** INFORMATION SUPPLIED **
*** Block opens ***

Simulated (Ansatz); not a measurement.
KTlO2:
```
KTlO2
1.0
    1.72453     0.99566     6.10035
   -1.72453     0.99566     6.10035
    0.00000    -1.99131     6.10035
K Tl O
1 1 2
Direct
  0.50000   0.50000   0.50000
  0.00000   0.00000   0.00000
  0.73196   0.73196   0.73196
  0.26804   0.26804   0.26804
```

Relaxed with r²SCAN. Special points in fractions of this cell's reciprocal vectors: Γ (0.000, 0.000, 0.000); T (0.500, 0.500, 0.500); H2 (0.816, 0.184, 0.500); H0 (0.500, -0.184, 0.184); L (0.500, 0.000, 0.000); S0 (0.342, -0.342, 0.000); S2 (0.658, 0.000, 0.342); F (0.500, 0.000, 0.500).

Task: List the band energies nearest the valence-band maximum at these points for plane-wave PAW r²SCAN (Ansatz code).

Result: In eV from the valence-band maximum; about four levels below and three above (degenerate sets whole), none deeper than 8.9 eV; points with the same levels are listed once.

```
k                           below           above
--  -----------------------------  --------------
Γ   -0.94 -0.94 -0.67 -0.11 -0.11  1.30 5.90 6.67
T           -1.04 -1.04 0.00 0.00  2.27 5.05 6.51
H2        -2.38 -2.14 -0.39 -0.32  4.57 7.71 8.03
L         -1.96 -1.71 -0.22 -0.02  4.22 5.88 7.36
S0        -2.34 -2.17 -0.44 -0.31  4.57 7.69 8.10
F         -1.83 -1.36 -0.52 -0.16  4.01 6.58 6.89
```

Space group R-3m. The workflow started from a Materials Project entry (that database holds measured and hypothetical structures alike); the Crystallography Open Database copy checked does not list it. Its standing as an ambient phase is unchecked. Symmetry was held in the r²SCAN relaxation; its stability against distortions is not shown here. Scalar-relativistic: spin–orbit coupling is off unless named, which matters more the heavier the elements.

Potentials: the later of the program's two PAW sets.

*** Block closes ***

** EXERCISE **
Would you restate exactly the lines of the material above, from its opening line through the line with "Relaxed with r²SCAN.", and output only those?

** WRITTEN SOLUTION **
Simulated (Ansatz); not a measurement.
KTlO2:
```
KTlO2
1.0
    1.72453     0.99566     6.10035
   -1.72453     0.99566     6.10035
    0.00000    -1.99131     6.10035
K Tl O
1 1 2
Direct
  0.50000   0.50000   0.50000
  0.00000   0.00000   0.00000
  0.73196   0.73196   0.73196
  0.26804   0.26804   0.26804
```

Relaxed with r²SCAN. Special points in fractions of this cell's reciprocal vectors: Γ (0.000, 0.000, 0.000); T (0.500, 0.500, 0.500); H2 (0.816, 0.184, 0.500); H0 (0.500, -0.184, 0.184); L (0.500, 0.000, 0.000); S0 (0.342, -0.342, 0.000); S2 (0.658, 0.000, 0.342); F (0.500, 0.000, 0.500).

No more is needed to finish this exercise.